◇ ◇ ◇

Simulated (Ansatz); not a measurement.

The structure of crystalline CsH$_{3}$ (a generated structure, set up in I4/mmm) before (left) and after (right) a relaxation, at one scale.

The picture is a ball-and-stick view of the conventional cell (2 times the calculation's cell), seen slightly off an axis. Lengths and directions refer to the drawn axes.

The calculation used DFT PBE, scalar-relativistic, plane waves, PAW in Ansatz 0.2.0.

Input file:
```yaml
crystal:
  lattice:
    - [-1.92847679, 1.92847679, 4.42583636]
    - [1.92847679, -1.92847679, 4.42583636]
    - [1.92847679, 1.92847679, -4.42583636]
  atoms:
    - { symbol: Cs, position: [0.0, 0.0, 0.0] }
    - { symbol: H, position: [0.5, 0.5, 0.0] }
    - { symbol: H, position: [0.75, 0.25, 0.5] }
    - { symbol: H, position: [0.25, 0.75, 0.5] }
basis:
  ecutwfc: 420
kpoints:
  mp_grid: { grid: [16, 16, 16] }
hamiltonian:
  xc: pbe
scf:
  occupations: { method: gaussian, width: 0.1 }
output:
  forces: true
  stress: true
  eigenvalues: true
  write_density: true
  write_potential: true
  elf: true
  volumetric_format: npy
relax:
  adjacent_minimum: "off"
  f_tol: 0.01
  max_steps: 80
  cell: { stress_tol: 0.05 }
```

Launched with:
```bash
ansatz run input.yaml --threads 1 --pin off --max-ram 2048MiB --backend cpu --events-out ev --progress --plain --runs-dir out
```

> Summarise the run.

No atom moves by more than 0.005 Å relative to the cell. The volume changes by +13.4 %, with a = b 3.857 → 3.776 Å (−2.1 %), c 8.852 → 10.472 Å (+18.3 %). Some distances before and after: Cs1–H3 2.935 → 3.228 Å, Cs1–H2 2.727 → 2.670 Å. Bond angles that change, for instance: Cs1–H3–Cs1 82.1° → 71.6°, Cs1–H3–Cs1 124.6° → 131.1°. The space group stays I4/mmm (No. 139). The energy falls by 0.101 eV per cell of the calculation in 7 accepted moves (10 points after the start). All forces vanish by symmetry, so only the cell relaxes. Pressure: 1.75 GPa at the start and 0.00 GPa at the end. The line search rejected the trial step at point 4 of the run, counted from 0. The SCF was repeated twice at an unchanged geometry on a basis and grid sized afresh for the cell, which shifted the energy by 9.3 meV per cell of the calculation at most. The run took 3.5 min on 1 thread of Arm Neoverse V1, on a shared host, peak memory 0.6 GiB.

◇ ◇ ◇

(ASSIGNMENT): Going down from the first line of the entries above, restate each line word for word until the line holding "The structure of" is done.

(WRITTEN SOLUTION):
Simulated (Ansatz); not a measurement.

The structure of crystalline CsH$_{3}$ (a generated structure, set up in I4/mmm) before (left) and after (right) a relaxation, at one scale.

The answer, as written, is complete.